__ASSIGNED TASK__. Once you have read the records below, write them all out exactly as given.

======

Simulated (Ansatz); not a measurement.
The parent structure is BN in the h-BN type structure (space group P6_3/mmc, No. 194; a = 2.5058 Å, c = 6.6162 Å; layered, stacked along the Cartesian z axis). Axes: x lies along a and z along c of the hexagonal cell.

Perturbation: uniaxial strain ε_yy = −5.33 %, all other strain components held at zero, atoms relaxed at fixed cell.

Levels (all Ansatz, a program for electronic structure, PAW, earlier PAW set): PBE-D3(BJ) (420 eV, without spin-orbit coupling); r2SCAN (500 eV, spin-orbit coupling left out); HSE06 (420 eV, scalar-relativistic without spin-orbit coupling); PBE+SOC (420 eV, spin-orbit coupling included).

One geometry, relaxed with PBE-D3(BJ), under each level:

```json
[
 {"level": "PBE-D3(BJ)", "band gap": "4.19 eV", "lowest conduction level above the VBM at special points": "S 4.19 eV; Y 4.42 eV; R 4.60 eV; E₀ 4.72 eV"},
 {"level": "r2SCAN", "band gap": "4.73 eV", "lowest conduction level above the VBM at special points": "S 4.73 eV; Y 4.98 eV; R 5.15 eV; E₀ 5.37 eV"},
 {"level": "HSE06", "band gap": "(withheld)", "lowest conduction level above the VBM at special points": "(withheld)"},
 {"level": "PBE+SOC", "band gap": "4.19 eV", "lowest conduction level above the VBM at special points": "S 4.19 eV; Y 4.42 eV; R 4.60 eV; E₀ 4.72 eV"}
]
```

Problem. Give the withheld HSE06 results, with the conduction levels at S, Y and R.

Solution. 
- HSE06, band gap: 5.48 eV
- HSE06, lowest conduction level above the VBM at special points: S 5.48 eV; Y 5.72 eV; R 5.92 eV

======

__EXERCISE RESPONSE__.
Simulated (Ansatz); not a measurement.
The parent structure is BN in the h-BN type structure (space group P6_3/mmc, No. 194; a = 2.5058 Å, c = 6.6162 Å; layered, stacked along the Cartesian z axis). Axes: x lies along a and z along c of the hexagonal cell.

Perturbation: uniaxial strain ε_yy = −5.33 %, all other strain components held at zero, atoms relaxed at fixed cell.

Levels (all Ansatz, a program for electronic structure, PAW, earlier PAW set): PBE-D3(BJ) (420 eV, without spin-orbit coupling); r2SCAN (500 eV, spin-orbit coupling left out); HSE06 (420 eV, scalar-relativistic without spin-orbit coupling); PBE+SOC (420 eV, spin-orbit coupling included).

One geometry, relaxed with PBE-D3(BJ), under each level:

```json
[
 {"level": "PBE-D3(BJ)", "band gap": "4.19 eV", "lowest conduction level above the VBM at special points": "S 4.19 eV; Y 4.42 eV; R 4.60 eV; E₀ 4.72 eV"},
 {"level": "r2SCAN", "band gap": "4.73 eV", "lowest conduction level above the VBM at special points": "S 4.73 eV; Y 4.98 eV; R 5.15 eV; E₀ 5.37 eV"},
 {"level": "HSE06", "band gap": "(withheld)", "lowest conduction level above the VBM at special points": "(withheld)"},
 {"level": "PBE+SOC", "band gap": "4.19 eV", "lowest conduction level above the VBM at special points": "S 4.19 eV; Y 4.42 eV; R 4.60 eV; E₀ 4.72 eV"}
]
```

Problem. Give the withheld HSE06 results, with the conduction levels at S, Y and R.

Solution. 
- HSE06, band gap: 5.48 eV
- HSE06, lowest conduction level above the VBM at special points: S 5.48 eV; Y 5.72 eV; R 5.92 eV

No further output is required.